Task item —
Given the records below, would you repeat exactly the lines that begin at the one containing "Aim: the structure, spin" and end at the one containing "Each atom starts", inclusive?

((
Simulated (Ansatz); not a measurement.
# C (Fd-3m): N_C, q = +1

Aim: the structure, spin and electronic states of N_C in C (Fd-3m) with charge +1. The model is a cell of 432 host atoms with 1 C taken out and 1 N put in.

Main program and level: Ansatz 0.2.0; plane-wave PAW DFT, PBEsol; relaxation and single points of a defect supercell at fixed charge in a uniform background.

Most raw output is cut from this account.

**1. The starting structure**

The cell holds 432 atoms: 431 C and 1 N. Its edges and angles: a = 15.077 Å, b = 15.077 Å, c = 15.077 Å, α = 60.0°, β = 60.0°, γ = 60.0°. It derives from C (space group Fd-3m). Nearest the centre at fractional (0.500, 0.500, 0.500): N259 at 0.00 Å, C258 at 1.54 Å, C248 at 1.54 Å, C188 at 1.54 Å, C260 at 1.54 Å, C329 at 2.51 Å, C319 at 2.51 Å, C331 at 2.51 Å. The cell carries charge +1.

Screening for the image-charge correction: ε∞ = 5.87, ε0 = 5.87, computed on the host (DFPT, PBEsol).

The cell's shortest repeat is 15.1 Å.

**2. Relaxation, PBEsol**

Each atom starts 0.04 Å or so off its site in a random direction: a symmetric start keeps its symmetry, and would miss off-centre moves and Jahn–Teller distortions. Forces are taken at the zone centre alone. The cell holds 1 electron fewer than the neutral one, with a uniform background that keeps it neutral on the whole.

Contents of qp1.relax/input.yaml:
))

Answer area —
Aim: the structure, spin and electronic states of N_C in C (Fd-3m) with charge +1. The model is a cell of 432 host atoms with 1 C taken out and 1 N put in.

Main program and level: Ansatz 0.2.0; plane-wave PAW DFT, PBEsol; relaxation and single points of a defect supercell at fixed charge in a uniform background.

Most raw output is cut from this account.

**1. The starting structure**

The cell holds 432 atoms: 431 C and 1 N. Its edges and angles: a = 15.077 Å, b = 15.077 Å, c = 15.077 Å, α = 60.0°, β = 60.0°, γ = 60.0°. It derives from C (space group Fd-3m). Nearest the centre at fractional (0.500, 0.500, 0.500): N259 at 0.00 Å, C258 at 1.54 Å, C248 at 1.54 Å, C188 at 1.54 Å, C260 at 1.54 Å, C329 at 2.51 Å, C319 at 2.51 Å, C331 at 2.51 Å. The cell carries charge +1.

Screening for the image-charge correction: ε∞ = 5.87, ε0 = 5.87, computed on the host (DFPT, PBEsol).

The cell's shortest repeat is 15.1 Å.

**2. Relaxation, PBEsol**

Each atom starts 0.04 Å or so off its site in a random direction: a symmetric start keeps its symmetry, and would miss off-centre moves and Jahn–Teller distortions. Forces are taken at the zone centre alone. The cell holds 1 electron fewer than the neutral one, with a uniform background that keeps it neutral on the whole.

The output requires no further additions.